#### [Work request]
The first line of the entries below, the line containing "Task: Give the", and every line between them should be repeated exactly, and nothing else.

#### [Provided information]
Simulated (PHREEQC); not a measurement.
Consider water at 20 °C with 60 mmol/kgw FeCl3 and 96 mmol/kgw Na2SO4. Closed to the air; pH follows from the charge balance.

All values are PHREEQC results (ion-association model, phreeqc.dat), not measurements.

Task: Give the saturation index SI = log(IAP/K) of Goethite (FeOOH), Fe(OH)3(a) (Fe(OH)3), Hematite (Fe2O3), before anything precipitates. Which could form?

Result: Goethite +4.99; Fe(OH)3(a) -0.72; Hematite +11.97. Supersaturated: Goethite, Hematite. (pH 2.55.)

#### [Answer section]
Simulated (PHREEQC); not a measurement.
Consider water at 20 °C with 60 mmol/kgw FeCl3 and 96 mmol/kgw Na2SO4. Closed to the air; pH follows from the charge balance.

All values are PHREEQC results (ion-association model, phreeqc.dat), not measurements.

Task: Give the saturation index SI = log(IAP/K) of Goethite (FeOOH), Fe(OH)3(a) (Fe(OH)3), Hematite (Fe2O3), before anything precipitates. Which could form?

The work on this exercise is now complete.